Please reproduce the entire listing exactly.

____________

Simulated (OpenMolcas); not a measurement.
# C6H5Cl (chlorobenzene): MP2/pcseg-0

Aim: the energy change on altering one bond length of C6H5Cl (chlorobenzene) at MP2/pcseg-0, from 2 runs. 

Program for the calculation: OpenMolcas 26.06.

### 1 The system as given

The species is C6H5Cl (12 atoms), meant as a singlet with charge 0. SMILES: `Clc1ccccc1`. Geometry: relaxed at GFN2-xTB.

____________

*ANSWER SECTION*:
Simulated (OpenMolcas); not a measurement.
# C6H5Cl (chlorobenzene): MP2/pcseg-0

Aim: the energy change on altering one bond length of C6H5Cl (chlorobenzene) at MP2/pcseg-0, from 2 runs. 

Program for the calculation: OpenMolcas 26.06.

### 1 The system as given

The species is C6H5Cl (12 atoms), meant as a singlet with charge 0. SMILES: `Clc1ccccc1`. Geometry: relaxed at GFN2-xTB.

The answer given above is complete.